§ Dataset records:
◇ ◇ ◇ ◇ ◇ ◇ ◇
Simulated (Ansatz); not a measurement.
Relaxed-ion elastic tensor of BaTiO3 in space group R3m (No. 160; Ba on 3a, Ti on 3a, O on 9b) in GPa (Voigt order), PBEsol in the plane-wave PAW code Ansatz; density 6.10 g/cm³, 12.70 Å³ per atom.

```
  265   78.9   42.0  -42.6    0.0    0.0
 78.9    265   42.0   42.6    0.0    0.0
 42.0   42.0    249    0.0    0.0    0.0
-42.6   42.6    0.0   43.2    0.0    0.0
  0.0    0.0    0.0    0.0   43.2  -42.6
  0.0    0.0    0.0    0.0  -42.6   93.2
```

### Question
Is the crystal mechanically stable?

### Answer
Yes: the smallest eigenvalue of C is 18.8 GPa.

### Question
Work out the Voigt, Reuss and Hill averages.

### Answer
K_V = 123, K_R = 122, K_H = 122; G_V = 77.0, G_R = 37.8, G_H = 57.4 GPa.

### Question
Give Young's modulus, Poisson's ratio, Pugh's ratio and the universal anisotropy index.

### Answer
◇ ◇ ◇ ◇ ◇ ◇ ◇

§ Required action:
The full set of entries should be transcribed exactly.

§ Response:
Simulated (Ansatz); not a measurement.
Relaxed-ion elastic tensor of BaTiO3 in space group R3m (No. 160; Ba on 3a, Ti on 3a, O on 9b) in GPa (Voigt order), PBEsol in the plane-wave PAW code Ansatz; density 6.10 g/cm³, 12.70 Å³ per atom.

```
  265   78.9   42.0  -42.6    0.0    0.0
 78.9    265   42.0   42.6    0.0    0.0
 42.0   42.0    249    0.0    0.0    0.0
-42.6   42.6    0.0   43.2    0.0    0.0
  0.0    0.0    0.0    0.0   43.2  -42.6
  0.0    0.0    0.0    0.0  -42.6   93.2
```

### Question
Is the crystal mechanically stable?

### Answer
Yes: the smallest eigenvalue of C is 18.8 GPa.

### Question
Work out the Voigt, Reuss and Hill averages.

### Answer
K_V = 123, K_R = 122, K_H = 122; G_V = 77.0, G_R = 37.8, G_H = 57.4 GPa.

### Question
Give Young's modulus, Poisson's ratio, Pugh's ratio and the universal anisotropy index.

### Answer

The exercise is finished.